(REQUIRED ACTION) Set it all down exactly, every record and every line.

(SOURCE MATERIAL)
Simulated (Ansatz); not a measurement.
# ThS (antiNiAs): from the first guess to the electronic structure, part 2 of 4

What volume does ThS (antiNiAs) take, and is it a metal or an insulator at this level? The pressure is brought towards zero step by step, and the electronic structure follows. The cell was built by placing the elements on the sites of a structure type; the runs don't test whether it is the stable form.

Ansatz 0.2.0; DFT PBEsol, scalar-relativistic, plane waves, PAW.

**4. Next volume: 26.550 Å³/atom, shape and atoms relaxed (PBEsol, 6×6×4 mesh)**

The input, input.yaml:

(TASK SOLUTION)
Simulated (Ansatz); not a measurement.
# ThS (antiNiAs): from the first guess to the electronic structure, part 2 of 4

What volume does ThS (antiNiAs) take, and is it a metal or an insulator at this level? The pressure is brought towards zero step by step, and the electronic structure follows. The cell was built by placing the elements on the sites of a structure type; the runs don't test whether it is the stable form.

Ansatz 0.2.0; DFT PBEsol, scalar-relativistic, plane waves, PAW.

**4. Next volume: 26.550 Å³/atom, shape and atoms relaxed (PBEsol, 6×6×4 mesh)**

The input, input.yaml:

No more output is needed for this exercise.